---------- Source data ----------
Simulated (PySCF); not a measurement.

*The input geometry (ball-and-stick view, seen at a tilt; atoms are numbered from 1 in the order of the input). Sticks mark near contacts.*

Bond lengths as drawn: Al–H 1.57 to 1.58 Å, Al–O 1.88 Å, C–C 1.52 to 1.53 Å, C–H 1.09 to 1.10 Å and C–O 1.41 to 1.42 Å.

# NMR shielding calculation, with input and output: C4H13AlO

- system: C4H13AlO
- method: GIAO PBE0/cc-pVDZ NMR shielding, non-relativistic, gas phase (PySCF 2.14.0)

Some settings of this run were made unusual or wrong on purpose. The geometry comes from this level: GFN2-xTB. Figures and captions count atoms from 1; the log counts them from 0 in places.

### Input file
----------

■ **Exercise**: Please retype each entry above exactly as it is written.

■ **Result**:
Simulated (PySCF); not a measurement.

*The input geometry (ball-and-stick view, seen at a tilt; atoms are numbered from 1 in the order of the input). Sticks mark near contacts.*

Bond lengths as drawn: Al–H 1.57 to 1.58 Å, Al–O 1.88 Å, C–C 1.52 to 1.53 Å, C–H 1.09 to 1.10 Å and C–O 1.41 to 1.42 Å.

# NMR shielding calculation, with input and output: C4H13AlO

- system: C4H13AlO
- method: GIAO PBE0/cc-pVDZ NMR shielding, non-relativistic, gas phase (PySCF 2.14.0)

Some settings of this run were made unusual or wrong on purpose. The geometry comes from this level: GFN2-xTB. Figures and captions count atoms from 1; the log counts them from 0 in places.

### Input file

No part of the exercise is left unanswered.